* [Brief]
Retype, without any change, the first line of the records and every line after it through the one containing "13 | band 14 |".

━━━━━━━━

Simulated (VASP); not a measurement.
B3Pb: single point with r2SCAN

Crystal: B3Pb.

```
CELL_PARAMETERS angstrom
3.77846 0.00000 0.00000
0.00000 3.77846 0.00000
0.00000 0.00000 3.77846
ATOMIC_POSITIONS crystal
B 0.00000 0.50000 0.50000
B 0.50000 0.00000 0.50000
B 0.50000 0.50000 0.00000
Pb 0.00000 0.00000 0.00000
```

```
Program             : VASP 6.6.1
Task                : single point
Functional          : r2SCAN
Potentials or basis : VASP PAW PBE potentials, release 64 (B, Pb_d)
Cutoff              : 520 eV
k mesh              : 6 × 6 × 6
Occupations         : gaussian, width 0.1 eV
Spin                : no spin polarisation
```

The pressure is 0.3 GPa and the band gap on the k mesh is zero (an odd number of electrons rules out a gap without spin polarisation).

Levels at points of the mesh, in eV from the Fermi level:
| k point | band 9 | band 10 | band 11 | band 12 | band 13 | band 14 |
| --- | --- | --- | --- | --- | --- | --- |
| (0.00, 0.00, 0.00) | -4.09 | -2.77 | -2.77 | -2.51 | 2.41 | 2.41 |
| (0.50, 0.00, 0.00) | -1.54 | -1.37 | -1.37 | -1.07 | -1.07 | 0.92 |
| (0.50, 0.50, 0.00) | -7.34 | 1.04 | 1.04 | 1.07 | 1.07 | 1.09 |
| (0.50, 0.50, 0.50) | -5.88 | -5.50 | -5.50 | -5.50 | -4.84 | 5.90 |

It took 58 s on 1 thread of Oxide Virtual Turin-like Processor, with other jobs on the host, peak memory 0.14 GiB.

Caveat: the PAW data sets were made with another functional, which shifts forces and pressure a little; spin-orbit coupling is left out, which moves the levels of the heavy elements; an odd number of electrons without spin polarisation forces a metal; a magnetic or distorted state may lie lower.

━━━━━━━━

* [Task output]
Simulated (VASP); not a measurement.
B3Pb: single point with r2SCAN

Crystal: B3Pb.

```
CELL_PARAMETERS angstrom
3.77846 0.00000 0.00000
0.00000 3.77846 0.00000
0.00000 0.00000 3.77846
ATOMIC_POSITIONS crystal
B 0.00000 0.50000 0.50000
B 0.50000 0.00000 0.50000
B 0.50000 0.50000 0.00000
Pb 0.00000 0.00000 0.00000
```

```
Program             : VASP 6.6.1
Task                : single point
Functional          : r2SCAN
Potentials or basis : VASP PAW PBE potentials, release 64 (B, Pb_d)
Cutoff              : 520 eV
k mesh              : 6 × 6 × 6
Occupations         : gaussian, width 0.1 eV
Spin                : no spin polarisation
```

The pressure is 0.3 GPa and the band gap on the k mesh is zero (an odd number of electrons rules out a gap without spin polarisation).

Levels at points of the mesh, in eV from the Fermi level:
| k point | band 9 | band 10 | band 11 | band 12 | band 13 | band 14 |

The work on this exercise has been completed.